- - - - -

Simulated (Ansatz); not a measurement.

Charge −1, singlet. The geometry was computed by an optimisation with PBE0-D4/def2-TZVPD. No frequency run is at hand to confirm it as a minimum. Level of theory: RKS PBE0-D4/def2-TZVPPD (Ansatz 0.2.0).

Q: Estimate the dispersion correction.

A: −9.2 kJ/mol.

- - - - -

**Task item**
Each line from the first line of the entries up to and including the line containing "Q: Estimate the dispersion correction." should be transcribed exactly, with all other lines left out.

**Answer space**
Simulated (Ansatz); not a measurement.

Charge −1, singlet. The geometry was computed by an optimisation with PBE0-D4/def2-TZVPD. No frequency run is at hand to confirm it as a minimum. Level of theory: RKS PBE0-D4/def2-TZVPPD (Ansatz 0.2.0).

Q: Estimate the dispersion correction.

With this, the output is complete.